***** Raw data *****

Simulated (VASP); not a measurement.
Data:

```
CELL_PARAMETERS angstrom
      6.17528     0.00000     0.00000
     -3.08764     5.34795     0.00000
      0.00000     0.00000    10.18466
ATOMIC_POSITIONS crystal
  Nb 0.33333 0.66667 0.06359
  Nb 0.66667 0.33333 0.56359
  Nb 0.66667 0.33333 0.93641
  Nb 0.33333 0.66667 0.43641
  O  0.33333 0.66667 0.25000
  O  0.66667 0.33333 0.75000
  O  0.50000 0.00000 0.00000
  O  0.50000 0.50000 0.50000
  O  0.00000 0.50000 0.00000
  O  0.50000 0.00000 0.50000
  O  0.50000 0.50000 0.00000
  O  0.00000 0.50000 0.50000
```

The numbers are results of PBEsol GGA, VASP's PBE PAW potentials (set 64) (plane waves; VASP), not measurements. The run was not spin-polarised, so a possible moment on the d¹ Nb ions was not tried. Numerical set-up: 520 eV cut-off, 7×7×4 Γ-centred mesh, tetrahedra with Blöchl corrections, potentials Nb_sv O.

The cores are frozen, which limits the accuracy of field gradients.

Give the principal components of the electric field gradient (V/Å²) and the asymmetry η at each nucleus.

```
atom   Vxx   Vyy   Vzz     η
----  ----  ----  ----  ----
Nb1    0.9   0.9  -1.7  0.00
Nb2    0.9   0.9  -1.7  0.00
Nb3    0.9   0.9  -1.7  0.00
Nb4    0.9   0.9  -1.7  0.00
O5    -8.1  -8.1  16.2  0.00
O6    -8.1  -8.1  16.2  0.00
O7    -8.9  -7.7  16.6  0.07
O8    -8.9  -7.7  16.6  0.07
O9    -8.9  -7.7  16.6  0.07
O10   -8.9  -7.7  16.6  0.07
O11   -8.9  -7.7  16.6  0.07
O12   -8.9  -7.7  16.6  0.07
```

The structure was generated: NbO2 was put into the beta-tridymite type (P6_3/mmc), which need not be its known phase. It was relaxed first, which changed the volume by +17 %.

*****

- [Activity]: When the line containing "The cores are" is reached, include it and stop. Until then, output each line of the entries exactly as given, starting from the first.

- [Solution]:
Simulated (VASP); not a measurement.
Data:

```
CELL_PARAMETERS angstrom
      6.17528     0.00000     0.00000
     -3.08764     5.34795     0.00000
      0.00000     0.00000    10.18466
ATOMIC_POSITIONS crystal
  Nb 0.33333 0.66667 0.06359
  Nb 0.66667 0.33333 0.56359
  Nb 0.66667 0.33333 0.93641
  Nb 0.33333 0.66667 0.43641
  O  0.33333 0.66667 0.25000
  O  0.66667 0.33333 0.75000
  O  0.50000 0.00000 0.00000
  O  0.50000 0.50000 0.50000
  O  0.00000 0.50000 0.00000
  O  0.50000 0.00000 0.50000
  O  0.50000 0.50000 0.00000
  O  0.00000 0.50000 0.50000
```

The numbers are results of PBEsol GGA, VASP's PBE PAW potentials (set 64) (plane waves; VASP), not measurements. The run was not spin-polarised, so a possible moment on the d¹ Nb ions was not tried. Numerical set-up: 520 eV cut-off, 7×7×4 Γ-centred mesh, tetrahedra with Blöchl corrections, potentials Nb_sv O.

The cores are frozen, which limits the accuracy of field gradients.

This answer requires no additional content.